[Supplied data]
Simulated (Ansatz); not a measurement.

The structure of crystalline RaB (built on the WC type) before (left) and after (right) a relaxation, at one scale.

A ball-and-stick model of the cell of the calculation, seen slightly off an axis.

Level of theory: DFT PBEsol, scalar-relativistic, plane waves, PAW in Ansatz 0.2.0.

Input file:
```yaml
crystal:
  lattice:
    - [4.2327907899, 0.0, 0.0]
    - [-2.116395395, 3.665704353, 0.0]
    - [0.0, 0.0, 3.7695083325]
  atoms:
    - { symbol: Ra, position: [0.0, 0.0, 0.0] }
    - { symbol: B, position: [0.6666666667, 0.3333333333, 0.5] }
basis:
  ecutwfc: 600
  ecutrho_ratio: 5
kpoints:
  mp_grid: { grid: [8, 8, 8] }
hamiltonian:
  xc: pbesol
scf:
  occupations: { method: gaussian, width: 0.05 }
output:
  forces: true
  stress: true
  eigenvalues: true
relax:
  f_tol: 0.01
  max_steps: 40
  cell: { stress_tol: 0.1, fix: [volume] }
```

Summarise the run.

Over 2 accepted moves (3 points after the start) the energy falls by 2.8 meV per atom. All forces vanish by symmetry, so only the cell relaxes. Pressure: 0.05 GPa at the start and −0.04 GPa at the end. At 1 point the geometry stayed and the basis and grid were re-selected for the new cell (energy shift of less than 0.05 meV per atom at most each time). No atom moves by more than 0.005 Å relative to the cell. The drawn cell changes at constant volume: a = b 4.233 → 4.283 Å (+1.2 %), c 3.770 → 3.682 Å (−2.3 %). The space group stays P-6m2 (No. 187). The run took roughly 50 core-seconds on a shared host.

[Required action]
Your task is to restate, word for word, only those lines above that fall between the line holding "The structure of" and the line holding "Summarise the run.", inclusive.

[Exercise answer]
The structure of crystalline RaB (built on the WC type) before (left) and after (right) a relaxation, at one scale.

A ball-and-stick model of the cell of the calculation, seen slightly off an axis.

Level of theory: DFT PBEsol, scalar-relativistic, plane waves, PAW in Ansatz 0.2.0.

Input file:
```yaml
crystal:
  lattice:
    - [4.2327907899, 0.0, 0.0]
    - [-2.116395395, 3.665704353, 0.0]
    - [0.0, 0.0, 3.7695083325]
  atoms:
    - { symbol: Ra, position: [0.0, 0.0, 0.0] }
    - { symbol: B, position: [0.6666666667, 0.3333333333, 0.5] }
basis:
  ecutwfc: 600
  ecutrho_ratio: 5
kpoints:
  mp_grid: { grid: [8, 8, 8] }
hamiltonian:
  xc: pbesol
scf:
  occupations: { method: gaussian, width: 0.05 }
output:
  forces: true
  stress: true
  eigenvalues: true
relax:
  f_tol: 0.01
  max_steps: 40
  cell: { stress_tol: 0.1, fix: [volume] }
```

Summarise the run.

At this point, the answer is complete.